Work instruction:
Would you please copy every line of the material that follows, exactly as it reads?

Data extract:
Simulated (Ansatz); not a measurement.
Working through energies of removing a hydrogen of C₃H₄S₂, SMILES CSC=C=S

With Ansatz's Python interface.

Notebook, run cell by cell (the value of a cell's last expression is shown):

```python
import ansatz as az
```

Written answer:
Simulated (Ansatz); not a measurement.
Working through energies of removing a hydrogen of C₃H₄S₂, SMILES CSC=C=S

With Ansatz's Python interface.

Notebook, run cell by cell (the value of a cell's last expression is shown):

```python
import ansatz as az
```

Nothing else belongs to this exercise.